■ Input data ■
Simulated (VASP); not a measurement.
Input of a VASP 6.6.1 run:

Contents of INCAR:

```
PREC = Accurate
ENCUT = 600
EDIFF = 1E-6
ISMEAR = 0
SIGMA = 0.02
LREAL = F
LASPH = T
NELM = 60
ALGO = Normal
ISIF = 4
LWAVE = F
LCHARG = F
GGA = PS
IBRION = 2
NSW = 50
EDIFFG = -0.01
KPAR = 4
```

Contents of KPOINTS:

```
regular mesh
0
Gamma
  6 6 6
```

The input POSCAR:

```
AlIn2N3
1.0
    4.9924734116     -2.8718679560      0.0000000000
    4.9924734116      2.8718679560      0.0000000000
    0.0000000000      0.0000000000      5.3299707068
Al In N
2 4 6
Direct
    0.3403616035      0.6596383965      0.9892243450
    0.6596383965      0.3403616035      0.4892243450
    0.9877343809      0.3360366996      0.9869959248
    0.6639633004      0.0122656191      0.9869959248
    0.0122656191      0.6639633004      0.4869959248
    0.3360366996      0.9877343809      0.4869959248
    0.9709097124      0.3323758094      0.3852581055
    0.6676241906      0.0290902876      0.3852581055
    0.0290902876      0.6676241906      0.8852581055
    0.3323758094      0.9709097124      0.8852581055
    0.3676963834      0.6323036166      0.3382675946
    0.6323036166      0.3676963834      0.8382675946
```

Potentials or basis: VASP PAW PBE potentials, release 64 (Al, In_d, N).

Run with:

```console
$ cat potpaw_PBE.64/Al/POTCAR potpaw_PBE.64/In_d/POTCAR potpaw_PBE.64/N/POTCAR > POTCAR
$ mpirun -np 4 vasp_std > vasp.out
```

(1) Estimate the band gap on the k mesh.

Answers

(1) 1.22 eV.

■ Assigned task ■
Transcribe the full listing. Change nothing.

■ Written response ■
Simulated (VASP); not a measurement.
Input of a VASP 6.6.1 run:

Contents of INCAR:

```
PREC = Accurate
ENCUT = 600
EDIFF = 1E-6
ISMEAR = 0
SIGMA = 0.02
LREAL = F
LASPH = T
NELM = 60
ALGO = Normal
ISIF = 4
LWAVE = F
LCHARG = F
GGA = PS
IBRION = 2
NSW = 50
EDIFFG = -0.01
KPAR = 4
```

Contents of KPOINTS:

```
regular mesh
0
Gamma
  6 6 6
```

The input POSCAR:

```
AlIn2N3
1.0
    4.9924734116     -2.8718679560      0.0000000000
    4.9924734116      2.8718679560      0.0000000000
    0.0000000000      0.0000000000      5.3299707068
Al In N
2 4 6
Direct
    0.3403616035      0.6596383965      0.9892243450
    0.6596383965      0.3403616035      0.4892243450
    0.9877343809      0.3360366996      0.9869959248
    0.6639633004      0.0122656191      0.9869959248
    0.0122656191      0.6639633004      0.4869959248
    0.3360366996      0.9877343809      0.4869959248
    0.9709097124      0.3323758094      0.3852581055
    0.6676241906      0.0290902876      0.3852581055
    0.0290902876      0.6676241906      0.8852581055
    0.3323758094      0.9709097124      0.8852581055
    0.3676963834      0.6323036166      0.3382675946
    0.6323036166      0.3676963834      0.8382675946
```

Potentials or basis: VASP PAW PBE potentials, release 64 (Al, In_d, N).

Run with:

```console
$ cat potpaw_PBE.64/Al/POTCAR potpaw_PBE.64/In_d/POTCAR potpaw_PBE.64/N/POTCAR > POTCAR
$ mpirun -np 4 vasp_std > vasp.out
```

(1) Estimate the band gap on the k mesh.

Answers

(1) 1.22 eV.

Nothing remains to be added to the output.